*Task item:* Your answer must be the full listing below, repeated exactly.

*Supplied data:*
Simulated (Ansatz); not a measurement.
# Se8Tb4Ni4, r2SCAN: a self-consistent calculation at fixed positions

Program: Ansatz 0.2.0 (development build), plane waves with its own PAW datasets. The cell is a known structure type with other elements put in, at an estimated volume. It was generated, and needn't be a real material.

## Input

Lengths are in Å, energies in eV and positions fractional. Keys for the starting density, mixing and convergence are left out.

*Written answer:*
Simulated (Ansatz); not a measurement.
# Se8Tb4Ni4, r2SCAN: a self-consistent calculation at fixed positions

Program: Ansatz 0.2.0 (development build), plane waves with its own PAW datasets. The cell is a known structure type with other elements put in, at an estimated volume. It was generated, and needn't be a real material.

## Input

Lengths are in Å, energies in eV and positions fractional. Keys for the starting density, mixing and convergence are left out.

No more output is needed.